RECORDS PROVIDED.
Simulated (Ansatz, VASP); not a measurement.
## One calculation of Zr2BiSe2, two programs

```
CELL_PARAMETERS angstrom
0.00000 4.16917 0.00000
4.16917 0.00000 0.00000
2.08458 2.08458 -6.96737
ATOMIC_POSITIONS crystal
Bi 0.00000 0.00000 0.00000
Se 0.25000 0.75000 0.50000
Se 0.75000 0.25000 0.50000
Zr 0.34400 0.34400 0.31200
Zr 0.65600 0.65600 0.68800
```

REQUIREMENT.
All of the lines above must be returned exactly as they stand.

TASK SOLUTION.
Simulated (Ansatz, VASP); not a measurement.
## One calculation of Zr2BiSe2, two programs

```
CELL_PARAMETERS angstrom
0.00000 4.16917 0.00000
4.16917 0.00000 0.00000
2.08458 2.08458 -6.96737
ATOMIC_POSITIONS crystal
Bi 0.00000 0.00000 0.00000
Se 0.25000 0.75000 0.50000
Se 0.75000 0.25000 0.50000
Zr 0.34400 0.34400 0.31200
Zr 0.65600 0.65600 0.68800
```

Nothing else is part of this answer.